=== ACTION ITEM ===
An exact transcription of the lines below, from the first through the one containing "- 187500, pH: 3.26", is the only output wanted.

=== DATA TO EXAMINE ===
++++

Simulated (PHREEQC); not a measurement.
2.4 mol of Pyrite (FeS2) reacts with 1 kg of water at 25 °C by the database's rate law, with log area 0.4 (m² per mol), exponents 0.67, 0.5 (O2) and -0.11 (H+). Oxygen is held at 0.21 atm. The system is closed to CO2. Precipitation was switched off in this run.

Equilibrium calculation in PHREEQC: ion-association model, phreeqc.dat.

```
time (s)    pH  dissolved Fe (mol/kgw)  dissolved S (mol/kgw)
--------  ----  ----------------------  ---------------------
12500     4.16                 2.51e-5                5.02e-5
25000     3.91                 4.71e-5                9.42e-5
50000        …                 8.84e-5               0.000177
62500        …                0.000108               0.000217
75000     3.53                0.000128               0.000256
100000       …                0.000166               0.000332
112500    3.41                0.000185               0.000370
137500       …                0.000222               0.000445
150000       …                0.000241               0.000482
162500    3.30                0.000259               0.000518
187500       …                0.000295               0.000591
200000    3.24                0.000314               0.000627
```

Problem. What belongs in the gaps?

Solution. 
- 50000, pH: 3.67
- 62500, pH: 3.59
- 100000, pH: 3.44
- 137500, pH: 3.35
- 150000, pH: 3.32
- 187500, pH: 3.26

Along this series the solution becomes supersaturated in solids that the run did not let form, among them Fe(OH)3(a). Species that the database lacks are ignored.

++++

=== WRITTEN ANSWER ===
Simulated (PHREEQC); not a measurement.
2.4 mol of Pyrite (FeS2) reacts with 1 kg of water at 25 °C by the database's rate law, with log area 0.4 (m² per mol), exponents 0.67, 0.5 (O2) and -0.11 (H+). Oxygen is held at 0.21 atm. The system is closed to CO2. Precipitation was switched off in this run.

Equilibrium calculation in PHREEQC: ion-association model, phreeqc.dat.

```
time (s)    pH  dissolved Fe (mol/kgw)  dissolved S (mol/kgw)
--------  ----  ----------------------  ---------------------
12500     4.16                 2.51e-5                5.02e-5
25000     3.91                 4.71e-5                9.42e-5
50000        …                 8.84e-5               0.000177
62500        …                0.000108               0.000217
75000     3.53                0.000128               0.000256
100000       …                0.000166               0.000332
112500    3.41                0.000185               0.000370
137500       …                0.000222               0.000445
150000       …                0.000241               0.000482
162500    3.30                0.000259               0.000518
187500       …                0.000295               0.000591
200000    3.24                0.000314               0.000627
```

Problem. What belongs in the gaps?

Solution. 
- 50000, pH: 3.67
- 62500, pH: 3.59
- 100000, pH: 3.44
- 137500, pH: 3.35
- 150000, pH: 3.32
- 187500, pH: 3.26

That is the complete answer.